# TASK ITEM
Each entry needs to be duplicated exactly.

╭─ DATA RECORDS

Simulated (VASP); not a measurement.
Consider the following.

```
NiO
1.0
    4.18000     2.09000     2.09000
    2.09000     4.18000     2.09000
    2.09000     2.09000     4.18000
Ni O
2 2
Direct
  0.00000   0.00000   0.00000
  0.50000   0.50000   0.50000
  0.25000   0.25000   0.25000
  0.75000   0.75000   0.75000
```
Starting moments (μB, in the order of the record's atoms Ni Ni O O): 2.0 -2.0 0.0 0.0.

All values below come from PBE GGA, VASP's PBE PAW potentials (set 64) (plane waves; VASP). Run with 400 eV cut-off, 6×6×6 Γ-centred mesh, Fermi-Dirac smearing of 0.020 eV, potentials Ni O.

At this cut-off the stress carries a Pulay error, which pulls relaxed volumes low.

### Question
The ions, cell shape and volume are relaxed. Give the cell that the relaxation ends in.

╰─

# YOUR RESPONSE
Simulated (VASP); not a measurement.
Consider the following.

```
NiO
1.0
    4.18000     2.09000     2.09000
    2.09000     4.18000     2.09000
    2.09000     2.09000     4.18000
Ni O
2 2
Direct
  0.00000   0.00000   0.00000
  0.50000   0.50000   0.50000
  0.25000   0.25000   0.25000
  0.75000   0.75000   0.75000
```
Starting moments (μB, in the order of the record's atoms Ni Ni O O): 2.0 -2.0 0.0 0.0.

All values below come from PBE GGA, VASP's PBE PAW potentials (set 64) (plane waves; VASP). Run with 400 eV cut-off, 6×6×6 Γ-centred mesh, Fermi-Dirac smearing of 0.020 eV, potentials Ni O.

At this cut-off the stress carries a Pulay error, which pulls relaxed volumes low.

### Question
The ions, cell shape and volume are relaxed. Give the cell that the relaxation ends in.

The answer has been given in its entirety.